Beneath this line is the data. Output exactly the lines from the line with "Clean, relaxed (111)" to the line with "Level of theory: DFT", both ends included, and nothing more.

+++ DATASET ENTRIES
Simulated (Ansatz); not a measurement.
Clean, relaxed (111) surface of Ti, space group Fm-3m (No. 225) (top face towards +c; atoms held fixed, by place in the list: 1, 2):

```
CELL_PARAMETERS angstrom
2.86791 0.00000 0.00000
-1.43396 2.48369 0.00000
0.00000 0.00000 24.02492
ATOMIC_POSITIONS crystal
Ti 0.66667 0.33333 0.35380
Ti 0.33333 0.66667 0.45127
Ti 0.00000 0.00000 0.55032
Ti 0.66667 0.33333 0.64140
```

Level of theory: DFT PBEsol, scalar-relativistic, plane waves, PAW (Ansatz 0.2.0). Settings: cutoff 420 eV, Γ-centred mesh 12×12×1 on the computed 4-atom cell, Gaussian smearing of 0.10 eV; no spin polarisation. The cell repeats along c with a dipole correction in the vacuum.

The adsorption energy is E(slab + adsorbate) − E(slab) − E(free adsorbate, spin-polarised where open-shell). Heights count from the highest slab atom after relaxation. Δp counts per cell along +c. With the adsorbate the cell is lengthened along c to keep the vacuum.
++++++

### EXERCISE OUTPUT
Clean, relaxed (111) surface of Ti, space group Fm-3m (No. 225) (top face towards +c; atoms held fixed, by place in the list: 1, 2):

```
CELL_PARAMETERS angstrom
2.86791 0.00000 0.00000
-1.43396 2.48369 0.00000
0.00000 0.00000 24.02492
ATOMIC_POSITIONS crystal
Ti 0.66667 0.33333 0.35380
Ti 0.33333 0.66667 0.45127
Ti 0.00000 0.00000 0.55032
Ti 0.66667 0.33333 0.64140
```

Level of theory: DFT PBEsol, scalar-relativistic, plane waves, PAW (Ansatz 0.2.0). Settings: cutoff 420 eV, Γ-centred mesh 12×12×1 on the computed 4-atom cell, Gaussian smearing of 0.10 eV; no spin polarisation. The cell repeats along c with a dipole correction in the vacuum.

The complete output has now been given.